--- Entries supplied Enclosed Below ---
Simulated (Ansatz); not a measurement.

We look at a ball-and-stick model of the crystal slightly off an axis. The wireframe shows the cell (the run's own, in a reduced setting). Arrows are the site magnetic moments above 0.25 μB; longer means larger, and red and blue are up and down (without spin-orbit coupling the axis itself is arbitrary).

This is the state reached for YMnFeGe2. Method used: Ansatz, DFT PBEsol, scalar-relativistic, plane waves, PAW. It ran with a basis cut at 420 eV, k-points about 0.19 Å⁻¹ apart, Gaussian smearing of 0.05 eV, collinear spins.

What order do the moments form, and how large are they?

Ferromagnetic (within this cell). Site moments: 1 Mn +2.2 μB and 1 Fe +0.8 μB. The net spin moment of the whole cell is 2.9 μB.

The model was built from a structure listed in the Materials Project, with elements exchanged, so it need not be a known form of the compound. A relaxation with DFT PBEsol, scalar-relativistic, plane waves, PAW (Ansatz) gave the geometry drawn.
--- End of Enclosed Entries supplied ---

All that is wanted is the run of lines from the start of the data through the line containing "Ferromagnetic (within this", copied word for word.

Simulated (Ansatz); not a measurement.

We look at a ball-and-stick model of the crystal slightly off an axis. The wireframe shows the cell (the run's own, in a reduced setting). Arrows are the site magnetic moments above 0.25 μB; longer means larger, and red and blue are up and down (without spin-orbit coupling the axis itself is arbitrary).

This is the state reached for YMnFeGe2. Method used: Ansatz, DFT PBEsol, scalar-relativistic, plane waves, PAW. It ran with a basis cut at 420 eV, k-points about 0.19 Å⁻¹ apart, Gaussian smearing of 0.05 eV, collinear spins.

What order do the moments form, and how large are they?

Ferromagnetic (within this cell). Site moments: 1 Mn +2.2 μB and 1 Fe +0.8 μB. The net spin moment of the whole cell is 2.9 μB.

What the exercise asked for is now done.